Please transcribe exactly, and only, the lines of the data below between the line holding "Band structure of" and the line holding "A metal: 8 bands", inclusive.

---------------

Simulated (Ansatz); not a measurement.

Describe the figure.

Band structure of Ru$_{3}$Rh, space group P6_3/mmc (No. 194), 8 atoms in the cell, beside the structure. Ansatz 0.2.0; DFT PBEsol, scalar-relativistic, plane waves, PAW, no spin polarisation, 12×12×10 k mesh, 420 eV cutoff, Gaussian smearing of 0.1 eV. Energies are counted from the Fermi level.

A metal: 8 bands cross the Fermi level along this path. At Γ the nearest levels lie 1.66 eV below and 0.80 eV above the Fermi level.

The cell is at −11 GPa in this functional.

---------------

* [Answer space]:
Band structure of Ru$_{3}$Rh, space group P6_3/mmc (No. 194), 8 atoms in the cell, beside the structure. Ansatz 0.2.0; DFT PBEsol, scalar-relativistic, plane waves, PAW, no spin polarisation, 12×12×10 k mesh, 420 eV cutoff, Gaussian smearing of 0.1 eV. Energies are counted from the Fermi level.

A metal: 8 bands cross the Fermi level along this path. At Γ the nearest levels lie 1.66 eV below and 0.80 eV above the Fermi level.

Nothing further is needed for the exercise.